[[ Dataset, beginning ]]
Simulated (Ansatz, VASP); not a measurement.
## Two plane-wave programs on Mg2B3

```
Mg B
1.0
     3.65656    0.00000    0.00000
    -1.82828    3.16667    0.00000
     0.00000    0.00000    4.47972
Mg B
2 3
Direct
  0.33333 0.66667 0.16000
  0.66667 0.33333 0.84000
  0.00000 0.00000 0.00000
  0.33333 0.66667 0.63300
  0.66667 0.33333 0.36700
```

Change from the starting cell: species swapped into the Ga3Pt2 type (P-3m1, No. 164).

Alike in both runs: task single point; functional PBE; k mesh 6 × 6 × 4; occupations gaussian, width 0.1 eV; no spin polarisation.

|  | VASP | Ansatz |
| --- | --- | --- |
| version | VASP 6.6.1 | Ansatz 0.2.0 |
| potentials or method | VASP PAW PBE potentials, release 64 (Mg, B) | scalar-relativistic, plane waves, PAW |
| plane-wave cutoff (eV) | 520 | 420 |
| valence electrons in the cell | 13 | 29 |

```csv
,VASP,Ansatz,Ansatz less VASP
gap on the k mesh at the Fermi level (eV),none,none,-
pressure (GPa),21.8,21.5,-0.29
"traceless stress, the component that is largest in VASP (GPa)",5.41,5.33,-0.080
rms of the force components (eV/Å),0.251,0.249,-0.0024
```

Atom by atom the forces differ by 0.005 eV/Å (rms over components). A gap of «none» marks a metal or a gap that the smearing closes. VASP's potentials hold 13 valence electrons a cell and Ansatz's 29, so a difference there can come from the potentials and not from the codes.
[[ Dataset, end ]]

Exercise: Retype the listing from its first line onward, stopping after the line that contains "Change from the" has been retyped in full.

Your response:
Simulated (Ansatz, VASP); not a measurement.
## Two plane-wave programs on Mg2B3

```
Mg B
1.0
     3.65656    0.00000    0.00000
    -1.82828    3.16667    0.00000
     0.00000    0.00000    4.47972
Mg B
2 3
Direct
  0.33333 0.66667 0.16000
  0.66667 0.33333 0.84000
  0.00000 0.00000 0.00000
  0.33333 0.66667 0.63300
  0.66667 0.33333 0.36700
```

Change from the starting cell: species swapped into the Ga3Pt2 type (P-3m1, No. 164).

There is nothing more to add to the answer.